**Assigned task**
Write out exactly the lines of the material below, beginning at the top and ending at the line that contains "equilibrium 0.123) |".

>>>>>

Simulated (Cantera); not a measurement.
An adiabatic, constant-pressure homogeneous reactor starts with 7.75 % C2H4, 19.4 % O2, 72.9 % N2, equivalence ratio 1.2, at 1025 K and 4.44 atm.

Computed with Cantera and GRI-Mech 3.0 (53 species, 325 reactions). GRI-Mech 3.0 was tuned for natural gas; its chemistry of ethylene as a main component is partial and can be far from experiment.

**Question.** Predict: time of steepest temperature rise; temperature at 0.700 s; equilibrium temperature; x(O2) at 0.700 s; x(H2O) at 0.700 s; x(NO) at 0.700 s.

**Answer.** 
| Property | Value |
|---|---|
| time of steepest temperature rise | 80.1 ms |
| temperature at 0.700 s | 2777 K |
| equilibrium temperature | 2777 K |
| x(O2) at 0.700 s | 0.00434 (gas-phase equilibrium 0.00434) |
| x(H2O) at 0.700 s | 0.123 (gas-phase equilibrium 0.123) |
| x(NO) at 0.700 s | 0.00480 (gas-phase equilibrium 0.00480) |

<<<<<

**Answer area**
Simulated (Cantera); not a measurement.
An adiabatic, constant-pressure homogeneous reactor starts with 7.75 % C2H4, 19.4 % O2, 72.9 % N2, equivalence ratio 1.2, at 1025 K and 4.44 atm.

Computed with Cantera and GRI-Mech 3.0 (53 species, 325 reactions). GRI-Mech 3.0 was tuned for natural gas; its chemistry of ethylene as a main component is partial and can be far from experiment.

**Question.** Predict: time of steepest temperature rise; temperature at 0.700 s; equilibrium temperature; x(O2) at 0.700 s; x(H2O) at 0.700 s; x(NO) at 0.700 s.

**Answer.** 
| Property | Value |
|---|---|
| time of steepest temperature rise | 80.1 ms |
| temperature at 0.700 s | 2777 K |
| equilibrium temperature | 2777 K |
| x(O2) at 0.700 s | 0.00434 (gas-phase equilibrium 0.00434) |
| x(H2O) at 0.700 s | 0.123 (gas-phase equilibrium 0.123) |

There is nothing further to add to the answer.